### WORK REQUEST
Print the listing exactly.

### ENTRIES PROVIDED
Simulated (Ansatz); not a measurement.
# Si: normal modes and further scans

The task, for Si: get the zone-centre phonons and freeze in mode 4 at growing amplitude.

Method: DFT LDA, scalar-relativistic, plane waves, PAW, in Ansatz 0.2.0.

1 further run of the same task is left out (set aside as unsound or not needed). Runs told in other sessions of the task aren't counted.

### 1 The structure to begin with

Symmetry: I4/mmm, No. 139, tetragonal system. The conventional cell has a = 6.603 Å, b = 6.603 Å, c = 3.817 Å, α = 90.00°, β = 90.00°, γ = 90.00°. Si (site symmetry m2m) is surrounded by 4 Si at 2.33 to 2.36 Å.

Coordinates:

### RESULT
Simulated (Ansatz); not a measurement.
# Si: normal modes and further scans

The task, for Si: get the zone-centre phonons and freeze in mode 4 at growing amplitude.

Method: DFT LDA, scalar-relativistic, plane waves, PAW, in Ansatz 0.2.0.

1 further run of the same task is left out (set aside as unsound or not needed). Runs told in other sessions of the task aren't counted.

### 1 The structure to begin with

Symmetry: I4/mmm, No. 139, tetragonal system. The conventional cell has a = 6.603 Å, b = 6.603 Å, c = 3.817 Å, α = 90.00°, β = 90.00°, γ = 90.00°. Si (site symmetry m2m) is surrounded by 4 Si at 2.33 to 2.36 Å.

Coordinates:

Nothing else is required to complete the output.